= Information given =
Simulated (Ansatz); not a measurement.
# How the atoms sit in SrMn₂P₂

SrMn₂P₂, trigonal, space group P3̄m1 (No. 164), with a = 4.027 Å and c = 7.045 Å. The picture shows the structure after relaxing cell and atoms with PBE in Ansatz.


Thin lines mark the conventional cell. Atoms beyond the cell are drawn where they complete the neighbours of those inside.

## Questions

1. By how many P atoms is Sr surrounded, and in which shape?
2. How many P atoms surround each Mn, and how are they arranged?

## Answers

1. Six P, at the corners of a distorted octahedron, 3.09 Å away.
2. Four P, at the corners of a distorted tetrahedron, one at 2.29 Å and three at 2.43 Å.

= Work item =
Return only the stretch of the material above from the line holding "Thin lines mark" through the line holding "1. Six P, at", copied exactly.

= Answer area =
Thin lines mark the conventional cell. Atoms beyond the cell are drawn where they complete the neighbours of those inside.

## Questions

1. By how many P atoms is Sr surrounded, and in which shape?
2. How many P atoms surround each Mn, and how are they arranged?

## Answers

1. Six P, at the corners of a distorted octahedron, 3.09 Å away.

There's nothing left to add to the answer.